*** Begin section ***

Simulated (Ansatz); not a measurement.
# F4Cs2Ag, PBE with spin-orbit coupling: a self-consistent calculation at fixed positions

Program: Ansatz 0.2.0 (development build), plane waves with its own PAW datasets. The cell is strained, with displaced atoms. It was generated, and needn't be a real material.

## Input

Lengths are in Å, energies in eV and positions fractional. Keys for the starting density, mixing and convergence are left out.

*** End section ***

• [Assigned task] Working through the records above, copy each one exactly.

• [Answer box]
Simulated (Ansatz); not a measurement.
# F4Cs2Ag, PBE with spin-orbit coupling: a self-consistent calculation at fixed positions

Program: Ansatz 0.2.0 (development build), plane waves with its own PAW datasets. The cell is strained, with displaced atoms. It was generated, and needn't be a real material.

## Input

Lengths are in Å, energies in eV and positions fractional. Keys for the starting density, mixing and convergence are left out.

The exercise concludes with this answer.